Source material -
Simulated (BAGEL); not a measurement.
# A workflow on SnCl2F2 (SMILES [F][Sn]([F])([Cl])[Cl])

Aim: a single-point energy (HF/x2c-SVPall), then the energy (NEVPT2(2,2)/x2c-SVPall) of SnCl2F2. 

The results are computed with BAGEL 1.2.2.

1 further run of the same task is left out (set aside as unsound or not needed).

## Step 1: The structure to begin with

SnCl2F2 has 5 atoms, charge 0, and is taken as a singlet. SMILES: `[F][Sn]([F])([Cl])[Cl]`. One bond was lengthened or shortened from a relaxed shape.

Brief - Could you retype every record above exactly as given?

Written answer -
Simulated (BAGEL); not a measurement.
# A workflow on SnCl2F2 (SMILES [F][Sn]([F])([Cl])[Cl])

Aim: a single-point energy (HF/x2c-SVPall), then the energy (NEVPT2(2,2)/x2c-SVPall) of SnCl2F2. 

The results are computed with BAGEL 1.2.2.

1 further run of the same task is left out (set aside as unsound or not needed).

## Step 1: The structure to begin with

SnCl2F2 has 5 atoms, charge 0, and is taken as a singlet. SMILES: `[F][Sn]([F])([Cl])[Cl]`. One bond was lengthened or shortened from a relaxed shape.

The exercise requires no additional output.